- - - - - - -
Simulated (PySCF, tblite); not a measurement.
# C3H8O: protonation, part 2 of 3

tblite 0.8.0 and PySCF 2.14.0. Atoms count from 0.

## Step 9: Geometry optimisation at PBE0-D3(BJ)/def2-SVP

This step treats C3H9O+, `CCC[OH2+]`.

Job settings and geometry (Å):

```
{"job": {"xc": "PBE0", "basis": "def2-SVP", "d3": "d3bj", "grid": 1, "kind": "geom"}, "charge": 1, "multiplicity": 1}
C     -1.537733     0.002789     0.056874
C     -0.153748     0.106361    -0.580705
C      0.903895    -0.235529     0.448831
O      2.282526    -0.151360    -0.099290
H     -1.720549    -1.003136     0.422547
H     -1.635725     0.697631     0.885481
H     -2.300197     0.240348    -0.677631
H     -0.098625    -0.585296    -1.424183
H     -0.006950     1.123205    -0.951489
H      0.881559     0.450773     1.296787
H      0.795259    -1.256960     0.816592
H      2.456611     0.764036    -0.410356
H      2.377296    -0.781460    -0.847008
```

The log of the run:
- - - - - - -

_Work order_. The response should contain each record above, retyped exactly.

_Written response_.
Simulated (PySCF, tblite); not a measurement.
# C3H8O: protonation, part 2 of 3

tblite 0.8.0 and PySCF 2.14.0. Atoms count from 0.

## Step 9: Geometry optimisation at PBE0-D3(BJ)/def2-SVP

This step treats C3H9O+, `CCC[OH2+]`.

Job settings and geometry (Å):

```
{"job": {"xc": "PBE0", "basis": "def2-SVP", "d3": "d3bj", "grid": 1, "kind": "geom"}, "charge": 1, "multiplicity": 1}
C     -1.537733     0.002789     0.056874
C     -0.153748     0.106361    -0.580705
C      0.903895    -0.235529     0.448831
O      2.282526    -0.151360    -0.099290
H     -1.720549    -1.003136     0.422547
H     -1.635725     0.697631     0.885481
H     -2.300197     0.240348    -0.677631
H     -0.098625    -0.585296    -1.424183
H     -0.006950     1.123205    -0.951489
H      0.881559     0.450773     1.296787
H      0.795259    -1.256960     0.816592
H      2.456611     0.764036    -0.410356
H      2.377296    -0.781460    -0.847008
```

The log of the run:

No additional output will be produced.